EXTRACTED INFORMATION:

####################

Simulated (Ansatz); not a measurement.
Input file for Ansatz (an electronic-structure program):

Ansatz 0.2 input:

####################

WORK INSTRUCTION: The answer should be an exact copy of the data.

RESULT:
Simulated (Ansatz); not a measurement.
Input file for Ansatz (an electronic-structure program):

Ansatz 0.2 input:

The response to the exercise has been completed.